- [WORK TASK] Each line below needs to be restated word for word.

- [DATA RECORDS]
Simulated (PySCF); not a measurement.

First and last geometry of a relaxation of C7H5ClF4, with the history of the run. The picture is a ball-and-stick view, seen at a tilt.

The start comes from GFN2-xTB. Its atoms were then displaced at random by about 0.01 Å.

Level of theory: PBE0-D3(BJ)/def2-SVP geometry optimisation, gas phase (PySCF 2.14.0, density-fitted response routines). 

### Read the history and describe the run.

- [RESPONSE BOX]
Simulated (PySCF); not a measurement.

First and last geometry of a relaxation of C7H5ClF4, with the history of the run. The picture is a ball-and-stick view, seen at a tilt.

The start comes from GFN2-xTB. Its atoms were then displaced at random by about 0.01 Å.

Level of theory: PBE0-D3(BJ)/def2-SVP geometry optimisation, gas phase (PySCF 2.14.0, density-fitted response routines). 

### Read the history and describe the run.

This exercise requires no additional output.